(Action item): Below are records; reproduce exactly the lines from the first through the one containing "The starting structure**".

(Supplied data):
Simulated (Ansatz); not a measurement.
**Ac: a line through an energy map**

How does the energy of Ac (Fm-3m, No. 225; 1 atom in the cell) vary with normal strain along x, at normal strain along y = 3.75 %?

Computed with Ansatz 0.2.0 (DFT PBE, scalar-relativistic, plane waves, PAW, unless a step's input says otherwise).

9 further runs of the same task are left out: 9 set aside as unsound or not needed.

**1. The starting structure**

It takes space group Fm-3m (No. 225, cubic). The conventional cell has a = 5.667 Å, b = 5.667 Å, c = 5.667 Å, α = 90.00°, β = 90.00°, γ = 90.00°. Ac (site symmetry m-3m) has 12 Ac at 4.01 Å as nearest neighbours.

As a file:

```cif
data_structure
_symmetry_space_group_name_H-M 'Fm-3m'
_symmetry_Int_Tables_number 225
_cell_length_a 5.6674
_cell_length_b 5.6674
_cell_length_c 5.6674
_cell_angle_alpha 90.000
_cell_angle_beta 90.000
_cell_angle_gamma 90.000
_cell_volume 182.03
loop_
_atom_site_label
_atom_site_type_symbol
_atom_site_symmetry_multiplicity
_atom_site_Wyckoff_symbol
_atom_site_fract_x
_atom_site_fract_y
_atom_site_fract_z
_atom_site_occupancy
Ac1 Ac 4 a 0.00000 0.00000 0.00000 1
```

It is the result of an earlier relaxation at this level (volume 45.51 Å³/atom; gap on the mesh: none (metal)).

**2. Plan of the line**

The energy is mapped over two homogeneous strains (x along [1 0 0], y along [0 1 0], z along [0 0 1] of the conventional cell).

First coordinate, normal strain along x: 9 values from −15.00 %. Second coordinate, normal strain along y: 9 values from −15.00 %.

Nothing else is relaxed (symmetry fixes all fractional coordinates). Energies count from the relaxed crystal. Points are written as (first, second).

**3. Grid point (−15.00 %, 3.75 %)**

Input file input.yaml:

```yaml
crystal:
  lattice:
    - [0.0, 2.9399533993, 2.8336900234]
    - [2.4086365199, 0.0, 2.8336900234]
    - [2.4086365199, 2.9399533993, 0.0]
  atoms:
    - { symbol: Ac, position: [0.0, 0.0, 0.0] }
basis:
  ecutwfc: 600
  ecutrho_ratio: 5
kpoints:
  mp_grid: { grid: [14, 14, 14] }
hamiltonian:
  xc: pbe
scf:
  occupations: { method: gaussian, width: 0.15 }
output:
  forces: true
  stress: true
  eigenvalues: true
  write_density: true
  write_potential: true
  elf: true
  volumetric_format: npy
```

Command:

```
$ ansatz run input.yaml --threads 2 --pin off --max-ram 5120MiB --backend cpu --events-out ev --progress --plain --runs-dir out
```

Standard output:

(Exercise result):
Simulated (Ansatz); not a measurement.
**Ac: a line through an energy map**

How does the energy of Ac (Fm-3m, No. 225; 1 atom in the cell) vary with normal strain along x, at normal strain along y = 3.75 %?

Computed with Ansatz 0.2.0 (DFT PBE, scalar-relativistic, plane waves, PAW, unless a step's input says otherwise).

9 further runs of the same task are left out: 9 set aside as unsound or not needed.

**1. The starting structure**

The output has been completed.